DATA SECTION |
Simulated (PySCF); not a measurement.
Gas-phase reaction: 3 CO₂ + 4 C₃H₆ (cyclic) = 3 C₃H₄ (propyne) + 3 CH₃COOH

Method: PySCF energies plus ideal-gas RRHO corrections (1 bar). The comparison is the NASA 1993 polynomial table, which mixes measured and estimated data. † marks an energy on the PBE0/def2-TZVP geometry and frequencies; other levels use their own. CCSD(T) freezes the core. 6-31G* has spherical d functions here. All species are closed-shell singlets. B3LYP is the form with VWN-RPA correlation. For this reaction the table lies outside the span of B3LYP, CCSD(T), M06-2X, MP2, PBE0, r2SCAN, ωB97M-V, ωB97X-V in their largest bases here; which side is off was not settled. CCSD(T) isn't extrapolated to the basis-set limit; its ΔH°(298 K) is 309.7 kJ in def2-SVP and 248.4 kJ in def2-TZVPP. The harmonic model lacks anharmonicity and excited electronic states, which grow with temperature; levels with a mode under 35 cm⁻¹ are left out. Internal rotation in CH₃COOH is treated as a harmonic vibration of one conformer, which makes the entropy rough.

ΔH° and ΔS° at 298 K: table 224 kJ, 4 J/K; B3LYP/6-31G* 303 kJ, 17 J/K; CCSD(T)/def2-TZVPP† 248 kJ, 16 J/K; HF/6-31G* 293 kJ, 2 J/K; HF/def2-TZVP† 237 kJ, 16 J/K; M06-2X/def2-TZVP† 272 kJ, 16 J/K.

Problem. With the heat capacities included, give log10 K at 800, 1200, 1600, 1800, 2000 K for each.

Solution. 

ASSIGNMENT |
Copy the lines above exactly, beginning at the line that has "ΔH° and ΔS°" and stopping after the line that has "Problem. With the", and omit the rest.

TASK RESPONSE |
ΔH° and ΔS° at 298 K: table 224 kJ, 4 J/K; B3LYP/6-31G* 303 kJ, 17 J/K; CCSD(T)/def2-TZVPP† 248 kJ, 16 J/K; HF/6-31G* 293 kJ, 2 J/K; HF/def2-TZVP† 237 kJ, 16 J/K; M06-2X/def2-TZVP† 272 kJ, 16 J/K.

Problem. With the heat capacities included, give log10 K at 800, 1200, 1600, 1800, 2000 K for each.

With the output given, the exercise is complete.